---- DATASET EXCERPTS
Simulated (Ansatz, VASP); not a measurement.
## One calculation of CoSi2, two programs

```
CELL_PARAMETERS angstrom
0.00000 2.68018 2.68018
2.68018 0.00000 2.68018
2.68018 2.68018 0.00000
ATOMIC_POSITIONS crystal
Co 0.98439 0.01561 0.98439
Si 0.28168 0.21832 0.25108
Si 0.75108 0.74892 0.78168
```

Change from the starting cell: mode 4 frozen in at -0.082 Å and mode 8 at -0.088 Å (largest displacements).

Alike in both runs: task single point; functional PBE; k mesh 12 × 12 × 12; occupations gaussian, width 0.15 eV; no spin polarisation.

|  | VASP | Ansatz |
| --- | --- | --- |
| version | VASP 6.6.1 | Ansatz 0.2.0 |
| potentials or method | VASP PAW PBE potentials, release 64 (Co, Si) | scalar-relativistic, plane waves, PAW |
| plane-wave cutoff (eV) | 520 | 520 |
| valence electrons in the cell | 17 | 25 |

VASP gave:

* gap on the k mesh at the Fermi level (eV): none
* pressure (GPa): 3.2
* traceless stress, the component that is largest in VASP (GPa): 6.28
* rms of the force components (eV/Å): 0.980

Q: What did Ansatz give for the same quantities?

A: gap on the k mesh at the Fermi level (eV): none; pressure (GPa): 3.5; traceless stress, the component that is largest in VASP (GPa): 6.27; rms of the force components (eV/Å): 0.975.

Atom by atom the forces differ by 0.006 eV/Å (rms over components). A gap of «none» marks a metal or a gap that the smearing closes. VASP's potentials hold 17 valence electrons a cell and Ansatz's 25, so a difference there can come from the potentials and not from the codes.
--------

▶ **REQUIRED ACTION**
The line with "A: gap on the" marks the end; reproduce exactly every line from the start of the entries up to it, that line included.

▶ **WRITTEN REPLY**
Simulated (Ansatz, VASP); not a measurement.
## One calculation of CoSi2, two programs

```
CELL_PARAMETERS angstrom
0.00000 2.68018 2.68018
2.68018 0.00000 2.68018
2.68018 2.68018 0.00000
ATOMIC_POSITIONS crystal
Co 0.98439 0.01561 0.98439
Si 0.28168 0.21832 0.25108
Si 0.75108 0.74892 0.78168
```

Change from the starting cell: mode 4 frozen in at -0.082 Å and mode 8 at -0.088 Å (largest displacements).

Alike in both runs: task single point; functional PBE; k mesh 12 × 12 × 12; occupations gaussian, width 0.15 eV; no spin polarisation.

|  | VASP | Ansatz |
| --- | --- | --- |
| version | VASP 6.6.1 | Ansatz 0.2.0 |
| potentials or method | VASP PAW PBE potentials, release 64 (Co, Si) | scalar-relativistic, plane waves, PAW |
| plane-wave cutoff (eV) | 520 | 520 |
| valence electrons in the cell | 17 | 25 |

VASP gave:

* gap on the k mesh at the Fermi level (eV): none
* pressure (GPa): 3.2
* traceless stress, the component that is largest in VASP (GPa): 6.28
* rms of the force components (eV/Å): 0.980

Q: What did Ansatz give for the same quantities?

A: gap on the k mesh at the Fermi level (eV): none; pressure (GPa): 3.5; traceless stress, the component that is largest in VASP (GPa): 6.27; rms of the force components (eV/Å): 0.975.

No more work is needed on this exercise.